## Information shown
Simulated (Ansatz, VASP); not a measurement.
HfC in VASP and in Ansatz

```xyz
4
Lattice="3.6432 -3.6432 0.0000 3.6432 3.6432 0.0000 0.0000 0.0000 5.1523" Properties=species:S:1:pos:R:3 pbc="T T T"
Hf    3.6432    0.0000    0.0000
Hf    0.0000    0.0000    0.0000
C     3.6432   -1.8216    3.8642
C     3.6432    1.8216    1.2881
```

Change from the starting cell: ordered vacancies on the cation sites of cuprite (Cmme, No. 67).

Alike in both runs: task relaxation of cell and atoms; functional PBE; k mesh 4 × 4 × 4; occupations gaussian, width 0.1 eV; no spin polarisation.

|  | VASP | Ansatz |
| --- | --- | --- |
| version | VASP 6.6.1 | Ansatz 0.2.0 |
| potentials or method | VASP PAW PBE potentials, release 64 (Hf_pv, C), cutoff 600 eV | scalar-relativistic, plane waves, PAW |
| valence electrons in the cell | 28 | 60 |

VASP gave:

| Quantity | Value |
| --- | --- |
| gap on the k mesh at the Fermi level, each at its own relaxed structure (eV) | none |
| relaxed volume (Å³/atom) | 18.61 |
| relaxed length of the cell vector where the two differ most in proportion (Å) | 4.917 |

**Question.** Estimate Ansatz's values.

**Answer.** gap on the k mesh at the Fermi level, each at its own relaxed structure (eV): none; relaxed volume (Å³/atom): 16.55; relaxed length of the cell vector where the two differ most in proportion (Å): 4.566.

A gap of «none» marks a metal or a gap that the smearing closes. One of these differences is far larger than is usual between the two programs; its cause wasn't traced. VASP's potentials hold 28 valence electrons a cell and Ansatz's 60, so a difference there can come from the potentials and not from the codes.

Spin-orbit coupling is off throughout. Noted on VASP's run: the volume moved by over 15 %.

## Brief
Output each line of the records above exactly, beginning at the first, and stop once the line containing "VASP | Ansatz |" has been output.

## Worked solution
Simulated (Ansatz, VASP); not a measurement.
HfC in VASP and in Ansatz

```xyz
4
Lattice="3.6432 -3.6432 0.0000 3.6432 3.6432 0.0000 0.0000 0.0000 5.1523" Properties=species:S:1:pos:R:3 pbc="T T T"
Hf    3.6432    0.0000    0.0000
Hf    0.0000    0.0000    0.0000
C     3.6432   -1.8216    3.8642
C     3.6432    1.8216    1.2881
```

Change from the starting cell: ordered vacancies on the cation sites of cuprite (Cmme, No. 67).

Alike in both runs: task relaxation of cell and atoms; functional PBE; k mesh 4 × 4 × 4; occupations gaussian, width 0.1 eV; no spin polarisation.

|  | VASP | Ansatz |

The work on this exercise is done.